Work task | With the line that contains "### Step 11." as the final line, return every line from the start of the data below exactly.

━━━━━ Entries shown ━━━━━

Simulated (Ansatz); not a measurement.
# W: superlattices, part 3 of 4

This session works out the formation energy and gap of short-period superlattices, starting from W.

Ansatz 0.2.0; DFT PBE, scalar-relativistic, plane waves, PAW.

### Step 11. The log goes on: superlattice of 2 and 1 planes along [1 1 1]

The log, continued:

━━━━━

Task output |
Simulated (Ansatz); not a measurement.
# W: superlattices, part 3 of 4

This session works out the formation energy and gap of short-period superlattices, starting from W.

Ansatz 0.2.0; DFT PBE, scalar-relativistic, plane waves, PAW.

### Step 11. The log goes on: superlattice of 2 and 1 planes along [1 1 1]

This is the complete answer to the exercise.